**Data section:**
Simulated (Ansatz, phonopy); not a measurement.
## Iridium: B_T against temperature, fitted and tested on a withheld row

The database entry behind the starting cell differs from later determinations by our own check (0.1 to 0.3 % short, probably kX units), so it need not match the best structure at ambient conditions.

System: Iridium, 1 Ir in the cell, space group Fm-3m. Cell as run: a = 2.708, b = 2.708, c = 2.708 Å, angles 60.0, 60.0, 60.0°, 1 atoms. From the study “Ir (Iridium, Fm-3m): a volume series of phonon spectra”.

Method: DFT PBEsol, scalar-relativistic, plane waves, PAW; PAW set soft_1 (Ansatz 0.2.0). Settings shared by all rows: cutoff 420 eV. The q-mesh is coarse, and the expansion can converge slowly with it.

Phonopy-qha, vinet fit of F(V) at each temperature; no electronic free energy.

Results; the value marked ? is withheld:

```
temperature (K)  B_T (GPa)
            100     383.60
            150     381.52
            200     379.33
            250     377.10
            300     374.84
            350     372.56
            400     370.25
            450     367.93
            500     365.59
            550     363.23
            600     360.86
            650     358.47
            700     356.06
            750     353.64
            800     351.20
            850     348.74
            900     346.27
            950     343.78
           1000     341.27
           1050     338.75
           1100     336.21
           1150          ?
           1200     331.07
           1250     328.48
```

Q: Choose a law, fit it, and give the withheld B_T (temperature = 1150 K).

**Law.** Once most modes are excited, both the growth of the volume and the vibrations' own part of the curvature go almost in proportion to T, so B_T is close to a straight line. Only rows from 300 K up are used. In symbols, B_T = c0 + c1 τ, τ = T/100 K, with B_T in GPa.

**Required action:** Please give back, exactly as it stands above, the stretch from the line with "## Iridium: B_T" through the line with "The database entry", and no line outside it.

**Answer space:**
## Iridium: B_T against temperature, fitted and tested on a withheld row

The database entry behind the starting cell differs from later determinations by our own check (0.1 to 0.3 % short, probably kX units), so it need not match the best structure at ambient conditions.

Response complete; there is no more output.